─── Records supplied ───

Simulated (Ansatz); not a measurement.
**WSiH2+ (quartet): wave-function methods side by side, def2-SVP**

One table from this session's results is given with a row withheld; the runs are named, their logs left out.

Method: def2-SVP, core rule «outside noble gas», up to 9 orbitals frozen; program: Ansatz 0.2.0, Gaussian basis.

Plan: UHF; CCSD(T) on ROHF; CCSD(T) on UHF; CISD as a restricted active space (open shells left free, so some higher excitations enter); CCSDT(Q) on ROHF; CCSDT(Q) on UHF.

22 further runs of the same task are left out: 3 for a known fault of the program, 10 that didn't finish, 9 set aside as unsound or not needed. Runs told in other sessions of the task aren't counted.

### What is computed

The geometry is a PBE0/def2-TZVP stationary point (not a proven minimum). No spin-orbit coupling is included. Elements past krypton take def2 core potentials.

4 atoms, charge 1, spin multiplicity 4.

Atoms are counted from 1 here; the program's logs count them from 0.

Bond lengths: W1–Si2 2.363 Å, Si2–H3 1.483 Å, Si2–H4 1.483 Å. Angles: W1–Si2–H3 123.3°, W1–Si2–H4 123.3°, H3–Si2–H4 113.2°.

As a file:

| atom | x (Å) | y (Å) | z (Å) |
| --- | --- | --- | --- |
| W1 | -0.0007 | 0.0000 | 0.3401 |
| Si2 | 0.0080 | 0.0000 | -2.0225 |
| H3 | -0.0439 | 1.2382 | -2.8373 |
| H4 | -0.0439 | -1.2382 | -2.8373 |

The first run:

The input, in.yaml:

───

## Exercise:
Copy every record exactly.

## Task output:
Simulated (Ansatz); not a measurement.
**WSiH2+ (quartet): wave-function methods side by side, def2-SVP**

One table from this session's results is given with a row withheld; the runs are named, their logs left out.

Method: def2-SVP, core rule «outside noble gas», up to 9 orbitals frozen; program: Ansatz 0.2.0, Gaussian basis.

Plan: UHF; CCSD(T) on ROHF; CCSD(T) on UHF; CISD as a restricted active space (open shells left free, so some higher excitations enter); CCSDT(Q) on ROHF; CCSDT(Q) on UHF.

22 further runs of the same task are left out: 3 for a known fault of the program, 10 that didn't finish, 9 set aside as unsound or not needed. Runs told in other sessions of the task aren't counted.

### What is computed

The geometry is a PBE0/def2-TZVP stationary point (not a proven minimum). No spin-orbit coupling is included. Elements past krypton take def2 core potentials.

4 atoms, charge 1, spin multiplicity 4.

Atoms are counted from 1 here; the program's logs count them from 0.

Bond lengths: W1–Si2 2.363 Å, Si2–H3 1.483 Å, Si2–H4 1.483 Å. Angles: W1–Si2–H3 123.3°, W1–Si2–H4 123.3°, H3–Si2–H4 113.2°.

As a file:

| atom | x (Å) | y (Å) | z (Å) |
| --- | --- | --- | --- |
| W1 | -0.0007 | 0.0000 | 0.3401 |
| Si2 | 0.0080 | 0.0000 | -2.0225 |
| H3 | -0.0439 | 1.2382 | -2.8373 |
| H4 | -0.0439 | -1.2382 | -2.8373 |

The first run:

The input, in.yaml:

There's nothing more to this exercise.